## [ACTION ITEM]
Restate the listing exactly and in full.

☆ ☆ ☆ ☆ ☆ ☆ ☆
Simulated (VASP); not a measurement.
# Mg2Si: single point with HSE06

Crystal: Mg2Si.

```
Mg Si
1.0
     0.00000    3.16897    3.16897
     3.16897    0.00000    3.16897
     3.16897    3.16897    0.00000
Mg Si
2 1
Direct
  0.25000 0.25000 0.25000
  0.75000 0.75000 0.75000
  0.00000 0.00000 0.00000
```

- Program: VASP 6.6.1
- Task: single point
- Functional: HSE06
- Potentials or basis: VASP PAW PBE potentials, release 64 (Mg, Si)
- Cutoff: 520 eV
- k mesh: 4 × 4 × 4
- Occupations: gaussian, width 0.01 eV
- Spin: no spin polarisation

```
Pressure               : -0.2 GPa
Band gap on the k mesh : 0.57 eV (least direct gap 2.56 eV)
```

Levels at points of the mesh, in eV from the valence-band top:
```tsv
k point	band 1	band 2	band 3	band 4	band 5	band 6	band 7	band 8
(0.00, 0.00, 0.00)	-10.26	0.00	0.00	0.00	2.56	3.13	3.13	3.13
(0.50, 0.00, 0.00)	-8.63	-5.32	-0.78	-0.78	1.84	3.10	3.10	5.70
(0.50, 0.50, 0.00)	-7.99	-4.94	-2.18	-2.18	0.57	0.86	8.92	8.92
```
☆ ☆ ☆ ☆ ☆ ☆ ☆

## [WRITTEN SOLUTION]
Simulated (VASP); not a measurement.
# Mg2Si: single point with HSE06

Crystal: Mg2Si.

```
Mg Si
1.0
     0.00000    3.16897    3.16897
     3.16897    0.00000    3.16897
     3.16897    3.16897    0.00000
Mg Si
2 1
Direct
  0.25000 0.25000 0.25000
  0.75000 0.75000 0.75000
  0.00000 0.00000 0.00000
```

- Program: VASP 6.6.1
- Task: single point
- Functional: HSE06
- Potentials or basis: VASP PAW PBE potentials, release 64 (Mg, Si)
- Cutoff: 520 eV
- k mesh: 4 × 4 × 4
- Occupations: gaussian, width 0.01 eV
- Spin: no spin polarisation

```
Pressure               : -0.2 GPa
Band gap on the k mesh : 0.57 eV (least direct gap 2.56 eV)
```

Levels at points of the mesh, in eV from the valence-band top:
```tsv
k point	band 1	band 2	band 3	band 4	band 5	band 6	band 7	band 8
(0.00, 0.00, 0.00)	-10.26	0.00	0.00	0.00	2.56	3.13	3.13	3.13
(0.50, 0.00, 0.00)	-8.63	-5.32	-0.78	-0.78	1.84	3.10	3.10	5.70
(0.50, 0.50, 0.00)	-7.99	-4.94	-2.18	-2.18	0.57	0.86	8.92	8.92
```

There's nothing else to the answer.